ASSIGNED TASK
Every record that follows should appear again in your answer, exactly the same.

*** Opening ENTRIES PROVIDED ***
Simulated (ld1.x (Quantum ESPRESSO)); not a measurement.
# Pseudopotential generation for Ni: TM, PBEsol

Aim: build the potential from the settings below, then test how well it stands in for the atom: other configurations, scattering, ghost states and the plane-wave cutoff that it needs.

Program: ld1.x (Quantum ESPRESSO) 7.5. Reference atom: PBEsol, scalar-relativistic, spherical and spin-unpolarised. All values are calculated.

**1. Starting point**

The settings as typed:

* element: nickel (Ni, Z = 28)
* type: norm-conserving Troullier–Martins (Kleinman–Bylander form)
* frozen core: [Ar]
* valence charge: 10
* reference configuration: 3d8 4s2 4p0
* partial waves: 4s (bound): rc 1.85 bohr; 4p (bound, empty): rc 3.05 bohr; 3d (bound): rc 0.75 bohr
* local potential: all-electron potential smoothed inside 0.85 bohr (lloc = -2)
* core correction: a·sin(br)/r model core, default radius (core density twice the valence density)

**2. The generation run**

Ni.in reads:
*** Closing ENTRIES PROVIDED ***

WRITTEN ANSWER
Simulated (ld1.x (Quantum ESPRESSO)); not a measurement.
# Pseudopotential generation for Ni: TM, PBEsol

Aim: build the potential from the settings below, then test how well it stands in for the atom: other configurations, scattering, ghost states and the plane-wave cutoff that it needs.

Program: ld1.x (Quantum ESPRESSO) 7.5. Reference atom: PBEsol, scalar-relativistic, spherical and spin-unpolarised. All values are calculated.

**1. Starting point**

The settings as typed:

* element: nickel (Ni, Z = 28)
* type: norm-conserving Troullier–Martins (Kleinman–Bylander form)
* frozen core: [Ar]
* valence charge: 10
* reference configuration: 3d8 4s2 4p0
* partial waves: 4s (bound): rc 1.85 bohr; 4p (bound, empty): rc 3.05 bohr; 3d (bound): rc 0.75 bohr
* local potential: all-electron potential smoothed inside 0.85 bohr (lloc = -2)
* core correction: a·sin(br)/r model core, default radius (core density twice the valence density)

**2. The generation run**

Ni.in reads:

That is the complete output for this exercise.